__Brief__
Of all the entries below, only the lines from the one with "Å | Re | Im |" up to and including the one with "0 | 3.642 | 13.3 | 0.00 |" are to be duplicated exactly.

__Data shown__
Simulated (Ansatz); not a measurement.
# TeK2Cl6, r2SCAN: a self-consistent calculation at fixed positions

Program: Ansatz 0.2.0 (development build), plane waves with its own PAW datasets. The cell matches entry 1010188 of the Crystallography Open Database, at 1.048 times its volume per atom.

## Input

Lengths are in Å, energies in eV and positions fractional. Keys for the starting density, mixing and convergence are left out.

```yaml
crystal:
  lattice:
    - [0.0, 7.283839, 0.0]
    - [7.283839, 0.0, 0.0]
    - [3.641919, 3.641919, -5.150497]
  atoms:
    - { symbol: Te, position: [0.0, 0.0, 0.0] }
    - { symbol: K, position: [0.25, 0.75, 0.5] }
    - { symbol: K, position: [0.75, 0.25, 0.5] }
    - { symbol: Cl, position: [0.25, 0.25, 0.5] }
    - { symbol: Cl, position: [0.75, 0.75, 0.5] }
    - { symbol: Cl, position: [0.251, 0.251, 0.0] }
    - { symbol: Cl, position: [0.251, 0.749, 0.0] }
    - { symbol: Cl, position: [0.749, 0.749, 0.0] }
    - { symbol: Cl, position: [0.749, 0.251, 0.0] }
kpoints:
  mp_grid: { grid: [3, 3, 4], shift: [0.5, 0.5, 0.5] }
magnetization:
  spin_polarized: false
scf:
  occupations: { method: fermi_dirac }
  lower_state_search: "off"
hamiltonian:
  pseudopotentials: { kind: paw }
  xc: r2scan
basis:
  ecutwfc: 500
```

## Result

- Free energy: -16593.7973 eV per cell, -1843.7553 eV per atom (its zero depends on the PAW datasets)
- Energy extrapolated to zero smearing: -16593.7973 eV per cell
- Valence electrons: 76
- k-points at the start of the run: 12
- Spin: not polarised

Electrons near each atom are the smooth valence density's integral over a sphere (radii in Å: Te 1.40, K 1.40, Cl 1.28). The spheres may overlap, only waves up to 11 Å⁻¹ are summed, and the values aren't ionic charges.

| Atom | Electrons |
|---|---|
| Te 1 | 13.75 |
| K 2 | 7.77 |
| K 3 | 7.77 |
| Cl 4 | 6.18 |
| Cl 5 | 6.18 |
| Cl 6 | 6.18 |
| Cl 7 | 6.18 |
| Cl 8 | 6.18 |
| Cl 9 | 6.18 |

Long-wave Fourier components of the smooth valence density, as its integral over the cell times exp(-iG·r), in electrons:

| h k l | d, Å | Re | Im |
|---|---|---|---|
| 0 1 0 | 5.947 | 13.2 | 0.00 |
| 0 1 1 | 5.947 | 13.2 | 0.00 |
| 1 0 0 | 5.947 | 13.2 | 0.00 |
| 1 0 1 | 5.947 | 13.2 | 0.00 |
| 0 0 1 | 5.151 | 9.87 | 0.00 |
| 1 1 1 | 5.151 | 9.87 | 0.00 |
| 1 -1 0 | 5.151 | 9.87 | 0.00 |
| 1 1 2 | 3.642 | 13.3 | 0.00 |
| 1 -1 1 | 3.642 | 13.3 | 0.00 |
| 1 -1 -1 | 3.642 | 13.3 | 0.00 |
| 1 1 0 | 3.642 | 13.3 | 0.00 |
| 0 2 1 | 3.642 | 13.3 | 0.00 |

__Task response__
| h k l | d, Å | Re | Im |
|---|---|---|---|
| 0 1 0 | 5.947 | 13.2 | 0.00 |
| 0 1 1 | 5.947 | 13.2 | 0.00 |
| 1 0 0 | 5.947 | 13.2 | 0.00 |
| 1 0 1 | 5.947 | 13.2 | 0.00 |
| 0 0 1 | 5.151 | 9.87 | 0.00 |
| 1 1 1 | 5.151 | 9.87 | 0.00 |
| 1 -1 0 | 5.151 | 9.87 | 0.00 |
| 1 1 2 | 3.642 | 13.3 | 0.00 |
| 1 -1 1 | 3.642 | 13.3 | 0.00 |
| 1 -1 -1 | 3.642 | 13.3 | 0.00 |
| 1 1 0 | 3.642 | 13.3 | 0.00 |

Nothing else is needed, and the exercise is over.